▶ Requirement: Keeping every character as it is, transcribe the entries below.

Material shown Block Start
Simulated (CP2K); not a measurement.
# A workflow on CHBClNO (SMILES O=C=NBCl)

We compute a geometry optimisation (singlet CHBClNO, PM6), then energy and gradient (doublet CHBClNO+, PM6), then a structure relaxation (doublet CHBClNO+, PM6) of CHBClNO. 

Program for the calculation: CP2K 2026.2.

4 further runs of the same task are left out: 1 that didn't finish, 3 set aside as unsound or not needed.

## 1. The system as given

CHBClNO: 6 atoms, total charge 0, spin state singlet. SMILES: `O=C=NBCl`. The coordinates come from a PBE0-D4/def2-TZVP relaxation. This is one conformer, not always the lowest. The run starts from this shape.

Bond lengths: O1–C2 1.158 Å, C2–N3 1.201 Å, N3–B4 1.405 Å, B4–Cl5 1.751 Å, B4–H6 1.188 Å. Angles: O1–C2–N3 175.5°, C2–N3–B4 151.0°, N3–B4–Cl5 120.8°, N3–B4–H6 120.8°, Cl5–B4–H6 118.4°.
Material shown Block End

▶ Written solution:
Simulated (CP2K); not a measurement.
# A workflow on CHBClNO (SMILES O=C=NBCl)

We compute a geometry optimisation (singlet CHBClNO, PM6), then energy and gradient (doublet CHBClNO+, PM6), then a structure relaxation (doublet CHBClNO+, PM6) of CHBClNO. 

Program for the calculation: CP2K 2026.2.

4 further runs of the same task are left out: 1 that didn't finish, 3 set aside as unsound or not needed.

## 1. The system as given

CHBClNO: 6 atoms, total charge 0, spin state singlet. SMILES: `O=C=NBCl`. The coordinates come from a PBE0-D4/def2-TZVP relaxation. This is one conformer, not always the lowest. The run starts from this shape.

Bond lengths: O1–C2 1.158 Å, C2–N3 1.201 Å, N3–B4 1.405 Å, B4–Cl5 1.751 Å, B4–H6 1.188 Å. Angles: O1–C2–N3 175.5°, C2–N3–B4 151.0°, N3–B4–Cl5 120.8°, N3–B4–H6 120.8°, Cl5–B4–H6 118.4°.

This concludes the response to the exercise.